Task item:
Would you copy out the whole listing exactly as given?

*** Exercise data ***
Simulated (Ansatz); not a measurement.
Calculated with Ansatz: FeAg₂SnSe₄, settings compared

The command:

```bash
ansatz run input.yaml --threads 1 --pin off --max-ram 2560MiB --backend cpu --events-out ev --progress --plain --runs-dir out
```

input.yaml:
*** End of Exercise data ***

Answer section:
Simulated (Ansatz); not a measurement.
Calculated with Ansatz: FeAg₂SnSe₄, settings compared

The command:

```bash
ansatz run input.yaml --threads 1 --pin off --max-ram 2560MiB --backend cpu --events-out ev --progress --plain --runs-dir out
```

input.yaml:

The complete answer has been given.